**ASSIGNED TASK**. Please give back word for word the lines of the material below between the line containing "- Over the whole" and the line containing "Cores are masked", inclusive.

** PROVIDED RECORDS follows **

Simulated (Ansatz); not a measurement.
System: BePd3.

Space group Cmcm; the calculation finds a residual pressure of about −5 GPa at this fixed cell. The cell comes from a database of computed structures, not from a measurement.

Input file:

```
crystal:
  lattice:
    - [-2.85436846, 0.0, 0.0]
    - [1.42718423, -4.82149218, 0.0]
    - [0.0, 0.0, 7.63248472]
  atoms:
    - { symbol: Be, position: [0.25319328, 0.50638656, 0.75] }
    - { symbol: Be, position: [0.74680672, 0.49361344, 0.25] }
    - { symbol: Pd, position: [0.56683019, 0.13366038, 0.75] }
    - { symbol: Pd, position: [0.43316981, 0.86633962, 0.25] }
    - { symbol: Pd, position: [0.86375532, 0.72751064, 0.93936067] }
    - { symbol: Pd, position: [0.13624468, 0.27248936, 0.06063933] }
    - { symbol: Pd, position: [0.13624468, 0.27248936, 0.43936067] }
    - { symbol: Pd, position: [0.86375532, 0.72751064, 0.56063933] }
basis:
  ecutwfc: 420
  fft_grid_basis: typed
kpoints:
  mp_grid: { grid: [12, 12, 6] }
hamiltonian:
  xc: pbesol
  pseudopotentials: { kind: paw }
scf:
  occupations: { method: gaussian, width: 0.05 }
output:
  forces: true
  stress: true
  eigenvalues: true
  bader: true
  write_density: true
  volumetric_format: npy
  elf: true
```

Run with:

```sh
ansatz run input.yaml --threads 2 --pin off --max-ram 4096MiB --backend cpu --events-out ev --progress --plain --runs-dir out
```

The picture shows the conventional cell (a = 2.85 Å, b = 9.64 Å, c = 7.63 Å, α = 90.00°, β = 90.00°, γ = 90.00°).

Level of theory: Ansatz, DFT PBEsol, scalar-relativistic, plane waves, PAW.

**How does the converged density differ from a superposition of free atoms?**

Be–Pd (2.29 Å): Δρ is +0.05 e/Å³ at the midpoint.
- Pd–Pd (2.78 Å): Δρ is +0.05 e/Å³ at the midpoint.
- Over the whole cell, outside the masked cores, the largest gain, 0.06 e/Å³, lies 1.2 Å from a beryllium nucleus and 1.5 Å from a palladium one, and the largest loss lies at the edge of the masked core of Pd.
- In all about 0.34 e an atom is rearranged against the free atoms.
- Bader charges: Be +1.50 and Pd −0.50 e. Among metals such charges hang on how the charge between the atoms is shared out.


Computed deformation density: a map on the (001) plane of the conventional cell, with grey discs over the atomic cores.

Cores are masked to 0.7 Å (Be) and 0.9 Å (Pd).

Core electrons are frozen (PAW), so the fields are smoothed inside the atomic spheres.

** End of PROVIDED RECORDS **

**RESPONSE AREA**.
- Over the whole cell, outside the masked cores, the largest gain, 0.06 e/Å³, lies 1.2 Å from a beryllium nucleus and 1.5 Å from a palladium one, and the largest loss lies at the edge of the masked core of Pd.
- In all about 0.34 e an atom is rearranged against the free atoms.
- Bader charges: Be +1.50 and Pd −0.50 e. Among metals such charges hang on how the charge between the atoms is shared out.


Computed deformation density: a map on the (001) plane of the conventional cell, with grey discs over the atomic cores.

Cores are masked to 0.7 Å (Be) and 0.9 Å (Pd).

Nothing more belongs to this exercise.